Work item >> Exactly the lines from the start of the data below through the line containing "## (1) The starting structure" must be returned, and no others.

Record excerpts >>
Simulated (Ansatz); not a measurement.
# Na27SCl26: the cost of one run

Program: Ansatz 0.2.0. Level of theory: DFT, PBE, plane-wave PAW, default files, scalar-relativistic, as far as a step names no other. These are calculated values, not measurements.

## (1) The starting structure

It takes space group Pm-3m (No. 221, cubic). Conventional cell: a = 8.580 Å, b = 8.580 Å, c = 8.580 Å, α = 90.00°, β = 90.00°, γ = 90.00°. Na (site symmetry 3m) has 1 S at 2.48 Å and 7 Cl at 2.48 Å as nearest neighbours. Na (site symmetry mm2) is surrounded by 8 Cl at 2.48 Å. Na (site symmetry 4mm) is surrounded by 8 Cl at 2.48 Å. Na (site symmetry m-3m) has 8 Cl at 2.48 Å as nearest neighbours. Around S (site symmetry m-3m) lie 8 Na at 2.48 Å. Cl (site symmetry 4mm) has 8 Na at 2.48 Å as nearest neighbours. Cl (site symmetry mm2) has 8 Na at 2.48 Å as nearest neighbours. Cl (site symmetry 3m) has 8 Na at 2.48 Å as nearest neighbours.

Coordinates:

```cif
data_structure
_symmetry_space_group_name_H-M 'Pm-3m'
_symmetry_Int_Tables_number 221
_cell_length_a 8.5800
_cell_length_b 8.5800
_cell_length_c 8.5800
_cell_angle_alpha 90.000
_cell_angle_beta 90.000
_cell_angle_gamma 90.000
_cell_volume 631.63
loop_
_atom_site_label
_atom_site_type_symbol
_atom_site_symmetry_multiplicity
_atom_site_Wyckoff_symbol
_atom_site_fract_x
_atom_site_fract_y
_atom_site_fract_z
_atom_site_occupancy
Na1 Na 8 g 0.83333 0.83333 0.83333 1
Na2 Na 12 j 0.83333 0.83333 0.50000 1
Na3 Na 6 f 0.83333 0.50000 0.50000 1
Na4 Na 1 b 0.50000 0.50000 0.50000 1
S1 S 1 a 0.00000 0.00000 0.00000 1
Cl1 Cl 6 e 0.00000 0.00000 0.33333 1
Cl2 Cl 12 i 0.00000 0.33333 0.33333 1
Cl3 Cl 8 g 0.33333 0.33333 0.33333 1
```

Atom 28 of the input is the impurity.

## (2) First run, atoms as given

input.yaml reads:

Task output >>
Simulated (Ansatz); not a measurement.
# Na27SCl26: the cost of one run

Program: Ansatz 0.2.0. Level of theory: DFT, PBE, plane-wave PAW, default files, scalar-relativistic, as far as a step names no other. These are calculated values, not measurements.

## (1) The starting structure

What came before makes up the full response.